> [ASSIGNED TASK] Your response needs to be the data below, retyped exactly.

> [EXCERPTED RECORDS]
____________________
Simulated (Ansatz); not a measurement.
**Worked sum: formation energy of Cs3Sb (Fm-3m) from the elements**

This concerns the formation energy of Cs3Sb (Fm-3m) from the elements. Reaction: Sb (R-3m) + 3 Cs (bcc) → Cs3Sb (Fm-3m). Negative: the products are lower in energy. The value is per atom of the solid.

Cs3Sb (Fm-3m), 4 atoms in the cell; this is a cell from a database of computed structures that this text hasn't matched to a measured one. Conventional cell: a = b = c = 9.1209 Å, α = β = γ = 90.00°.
____________________

> [RESPONSE BOX]
Simulated (Ansatz); not a measurement.
**Worked sum: formation energy of Cs3Sb (Fm-3m) from the elements**

This concerns the formation energy of Cs3Sb (Fm-3m) from the elements. Reaction: Sb (R-3m) + 3 Cs (bcc) → Cs3Sb (Fm-3m). Negative: the products are lower in energy. The value is per atom of the solid.

Cs3Sb (Fm-3m), 4 atoms in the cell; this is a cell from a database of computed structures that this text hasn't matched to a measured one. Conventional cell: a = b = c = 9.1209 Å, α = β = γ = 90.00°.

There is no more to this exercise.